↓↓↓

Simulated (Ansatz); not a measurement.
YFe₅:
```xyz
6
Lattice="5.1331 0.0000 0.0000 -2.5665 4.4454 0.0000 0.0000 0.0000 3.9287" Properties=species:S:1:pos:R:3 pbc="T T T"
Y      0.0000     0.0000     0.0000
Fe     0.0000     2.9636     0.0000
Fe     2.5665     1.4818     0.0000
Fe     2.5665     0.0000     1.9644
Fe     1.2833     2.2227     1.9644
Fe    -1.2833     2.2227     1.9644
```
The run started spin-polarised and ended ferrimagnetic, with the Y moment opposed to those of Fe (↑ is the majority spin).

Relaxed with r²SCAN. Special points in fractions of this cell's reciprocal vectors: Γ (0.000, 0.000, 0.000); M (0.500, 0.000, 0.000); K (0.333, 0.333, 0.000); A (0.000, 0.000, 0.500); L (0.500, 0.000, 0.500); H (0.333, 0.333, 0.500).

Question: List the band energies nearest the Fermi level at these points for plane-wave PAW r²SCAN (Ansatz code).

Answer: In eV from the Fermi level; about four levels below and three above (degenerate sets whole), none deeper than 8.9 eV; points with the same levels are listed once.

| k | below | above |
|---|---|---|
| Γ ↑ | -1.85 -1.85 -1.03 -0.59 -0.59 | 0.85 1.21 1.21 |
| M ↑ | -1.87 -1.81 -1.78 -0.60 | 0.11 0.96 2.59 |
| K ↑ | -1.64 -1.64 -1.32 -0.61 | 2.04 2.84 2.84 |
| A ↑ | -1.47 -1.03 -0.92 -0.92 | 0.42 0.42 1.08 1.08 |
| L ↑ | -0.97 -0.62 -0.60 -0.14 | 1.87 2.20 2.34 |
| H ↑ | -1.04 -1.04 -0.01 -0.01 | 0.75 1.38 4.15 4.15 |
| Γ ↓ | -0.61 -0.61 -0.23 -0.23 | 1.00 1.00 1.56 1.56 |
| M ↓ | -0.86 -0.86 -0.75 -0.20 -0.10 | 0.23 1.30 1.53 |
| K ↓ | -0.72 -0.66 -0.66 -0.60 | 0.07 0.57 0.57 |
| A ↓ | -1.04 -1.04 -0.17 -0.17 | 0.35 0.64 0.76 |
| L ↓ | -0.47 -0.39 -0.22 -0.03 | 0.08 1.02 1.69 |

↑↑↑

▶ Work task
Reproduce exactly the lines from the beginning of the entries above up to and including the line that contains "The run started".

▶ Written reply
Simulated (Ansatz); not a measurement.
YFe₅:
```xyz
6
Lattice="5.1331 0.0000 0.0000 -2.5665 4.4454 0.0000 0.0000 0.0000 3.9287" Properties=species:S:1:pos:R:3 pbc="T T T"
Y      0.0000     0.0000     0.0000
Fe     0.0000     2.9636     0.0000
Fe     2.5665     1.4818     0.0000
Fe     2.5665     0.0000     1.9644
Fe     1.2833     2.2227     1.9644
Fe    -1.2833     2.2227     1.9644
```
The run started spin-polarised and ended ferrimagnetic, with the Y moment opposed to those of Fe (↑ is the majority spin).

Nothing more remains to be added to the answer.